* _REQUIREMENT_: Start the output with the opening line of the listing below and continue, reproducing each line exactly, up to and including the line that contains "## 10. Displaced cells, SIESTA LDA TZP".

——

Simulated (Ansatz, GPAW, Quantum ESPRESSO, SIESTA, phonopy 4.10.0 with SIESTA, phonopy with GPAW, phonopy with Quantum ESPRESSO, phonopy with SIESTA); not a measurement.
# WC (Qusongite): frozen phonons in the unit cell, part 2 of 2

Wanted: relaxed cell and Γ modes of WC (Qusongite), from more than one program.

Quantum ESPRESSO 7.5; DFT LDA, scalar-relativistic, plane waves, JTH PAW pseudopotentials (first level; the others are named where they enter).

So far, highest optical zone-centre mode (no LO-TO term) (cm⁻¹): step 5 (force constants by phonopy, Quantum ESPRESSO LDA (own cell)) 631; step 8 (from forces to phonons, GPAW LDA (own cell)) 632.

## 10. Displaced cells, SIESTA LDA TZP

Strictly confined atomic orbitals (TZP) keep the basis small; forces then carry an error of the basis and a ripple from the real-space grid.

——

* _EXERCISE RESULT_:
Simulated (Ansatz, GPAW, Quantum ESPRESSO, SIESTA, phonopy 4.10.0 with SIESTA, phonopy with GPAW, phonopy with Quantum ESPRESSO, phonopy with SIESTA); not a measurement.
# WC (Qusongite): frozen phonons in the unit cell, part 2 of 2

Wanted: relaxed cell and Γ modes of WC (Qusongite), from more than one program.

Quantum ESPRESSO 7.5; DFT LDA, scalar-relativistic, plane waves, JTH PAW pseudopotentials (first level; the others are named where they enter).

So far, highest optical zone-centre mode (no LO-TO term) (cm⁻¹): step 5 (force constants by phonopy, Quantum ESPRESSO LDA (own cell)) 631; step 8 (from forces to phonons, GPAW LDA (own cell)) 632.

## 10. Displaced cells, SIESTA LDA TZP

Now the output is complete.